Material provided section start
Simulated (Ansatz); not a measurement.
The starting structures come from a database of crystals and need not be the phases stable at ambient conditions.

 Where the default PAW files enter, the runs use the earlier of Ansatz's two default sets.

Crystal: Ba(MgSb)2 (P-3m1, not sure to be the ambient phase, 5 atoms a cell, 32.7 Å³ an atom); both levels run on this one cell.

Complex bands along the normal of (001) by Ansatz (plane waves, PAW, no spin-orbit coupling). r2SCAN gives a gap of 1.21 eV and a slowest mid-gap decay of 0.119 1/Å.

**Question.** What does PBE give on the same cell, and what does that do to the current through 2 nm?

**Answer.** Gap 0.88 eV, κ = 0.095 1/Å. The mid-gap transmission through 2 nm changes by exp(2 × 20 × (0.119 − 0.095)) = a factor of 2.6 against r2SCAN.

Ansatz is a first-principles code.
Material provided section end

* [Assigned task]
Using the data above, print every record exactly as shown.

* [Written reply]
Simulated (Ansatz); not a measurement.
The starting structures come from a database of crystals and need not be the phases stable at ambient conditions.

 Where the default PAW files enter, the runs use the earlier of Ansatz's two default sets.

Crystal: Ba(MgSb)2 (P-3m1, not sure to be the ambient phase, 5 atoms a cell, 32.7 Å³ an atom); both levels run on this one cell.

Complex bands along the normal of (001) by Ansatz (plane waves, PAW, no spin-orbit coupling). r2SCAN gives a gap of 1.21 eV and a slowest mid-gap decay of 0.119 1/Å.

**Question.** What does PBE give on the same cell, and what does that do to the current through 2 nm?

**Answer.** Gap 0.88 eV, κ = 0.095 1/Å. The mid-gap transmission through 2 nm changes by exp(2 × 20 × (0.119 − 0.095)) = a factor of 2.6 against r2SCAN.

Ansatz is a first-principles code.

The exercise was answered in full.